WORK ITEM
Reproduce the entries below exactly, but only from the line containing "How many irreducible" to the line containing "30 irreducible k-points, 3815", inclusive.

DATA EXCERPTS
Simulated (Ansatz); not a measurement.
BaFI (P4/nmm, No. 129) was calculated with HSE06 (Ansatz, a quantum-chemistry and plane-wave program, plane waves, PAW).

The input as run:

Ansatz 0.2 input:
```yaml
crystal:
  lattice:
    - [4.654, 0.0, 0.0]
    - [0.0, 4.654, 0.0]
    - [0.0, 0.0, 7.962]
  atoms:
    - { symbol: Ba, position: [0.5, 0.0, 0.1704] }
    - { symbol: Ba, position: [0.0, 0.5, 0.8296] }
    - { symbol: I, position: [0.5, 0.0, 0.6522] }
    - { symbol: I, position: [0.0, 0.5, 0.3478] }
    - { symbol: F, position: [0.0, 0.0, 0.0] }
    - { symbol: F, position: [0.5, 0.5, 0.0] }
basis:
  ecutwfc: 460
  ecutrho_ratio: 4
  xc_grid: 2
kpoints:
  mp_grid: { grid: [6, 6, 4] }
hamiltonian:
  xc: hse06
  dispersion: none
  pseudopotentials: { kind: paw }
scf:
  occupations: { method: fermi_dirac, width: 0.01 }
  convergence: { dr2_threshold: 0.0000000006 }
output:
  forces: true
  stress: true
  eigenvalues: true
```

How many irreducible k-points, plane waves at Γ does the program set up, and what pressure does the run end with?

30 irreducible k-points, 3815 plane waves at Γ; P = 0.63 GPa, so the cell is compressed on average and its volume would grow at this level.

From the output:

YOUR RESPONSE
How many irreducible k-points, plane waves at Γ does the program set up, and what pressure does the run end with?

30 irreducible k-points, 3815 plane waves at Γ; P = 0.63 GPa, so the cell is compressed on average and its volume would grow at this level.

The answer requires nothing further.